Each of the following records is to be printed verbatim.

● ● ● ● ●
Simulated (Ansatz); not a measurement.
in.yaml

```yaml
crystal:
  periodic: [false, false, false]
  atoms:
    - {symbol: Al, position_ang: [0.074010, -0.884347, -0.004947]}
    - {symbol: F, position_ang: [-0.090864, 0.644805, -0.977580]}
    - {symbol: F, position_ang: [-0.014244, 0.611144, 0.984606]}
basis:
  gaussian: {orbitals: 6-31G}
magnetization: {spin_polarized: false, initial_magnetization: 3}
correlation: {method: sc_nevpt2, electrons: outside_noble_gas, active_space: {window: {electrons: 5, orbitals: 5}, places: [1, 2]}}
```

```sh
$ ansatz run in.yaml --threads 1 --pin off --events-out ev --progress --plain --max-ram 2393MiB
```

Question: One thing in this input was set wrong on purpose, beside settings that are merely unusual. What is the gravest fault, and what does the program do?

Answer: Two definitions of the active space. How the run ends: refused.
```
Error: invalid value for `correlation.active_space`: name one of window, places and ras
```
● ● ● ● ●

* **TASK RESPONSE**
Simulated (Ansatz); not a measurement.
in.yaml

```yaml
crystal:
  periodic: [false, false, false]
  atoms:
    - {symbol: Al, position_ang: [0.074010, -0.884347, -0.004947]}
    - {symbol: F, position_ang: [-0.090864, 0.644805, -0.977580]}
    - {symbol: F, position_ang: [-0.014244, 0.611144, 0.984606]}
basis:
  gaussian: {orbitals: 6-31G}
magnetization: {spin_polarized: false, initial_magnetization: 3}
correlation: {method: sc_nevpt2, electrons: outside_noble_gas, active_space: {window: {electrons: 5, orbitals: 5}, places: [1, 2]}}
```

```sh
$ ansatz run in.yaml --threads 1 --pin off --events-out ev --progress --plain --max-ram 2393MiB
```

Question: One thing in this input was set wrong on purpose, beside settings that are merely unusual. What is the gravest fault, and what does the program do?

Answer: Two definitions of the active space. How the run ends: refused.
```
Error: invalid value for `correlation.active_space`: name one of window, places and ras
```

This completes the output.